-------- ENTRIES PROVIDED --------
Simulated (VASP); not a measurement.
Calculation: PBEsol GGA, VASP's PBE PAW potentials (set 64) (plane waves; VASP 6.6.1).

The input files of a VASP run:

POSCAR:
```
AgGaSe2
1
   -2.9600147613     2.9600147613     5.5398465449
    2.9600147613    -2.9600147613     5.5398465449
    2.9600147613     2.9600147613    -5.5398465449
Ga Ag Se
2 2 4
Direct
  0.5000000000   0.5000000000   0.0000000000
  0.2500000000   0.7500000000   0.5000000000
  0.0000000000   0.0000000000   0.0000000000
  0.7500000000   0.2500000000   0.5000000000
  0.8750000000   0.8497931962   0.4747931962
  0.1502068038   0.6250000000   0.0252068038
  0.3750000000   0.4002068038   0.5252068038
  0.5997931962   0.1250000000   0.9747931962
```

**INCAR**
--------

> WORK ORDER: All of the data above should be set down word for word.

> EXERCISE ANSWER:
Simulated (VASP); not a measurement.
Calculation: PBEsol GGA, VASP's PBE PAW potentials (set 64) (plane waves; VASP 6.6.1).

The input files of a VASP run:

POSCAR:
```
AgGaSe2
1
   -2.9600147613     2.9600147613     5.5398465449
    2.9600147613    -2.9600147613     5.5398465449
    2.9600147613     2.9600147613    -5.5398465449
Ga Ag Se
2 2 4
Direct
  0.5000000000   0.5000000000   0.0000000000
  0.2500000000   0.7500000000   0.5000000000
  0.0000000000   0.0000000000   0.0000000000
  0.7500000000   0.2500000000   0.5000000000
  0.8750000000   0.8497931962   0.4747931962
  0.1502068038   0.6250000000   0.0252068038
  0.3750000000   0.4002068038   0.5252068038
  0.5997931962   0.1250000000   0.9747931962
```

**INCAR**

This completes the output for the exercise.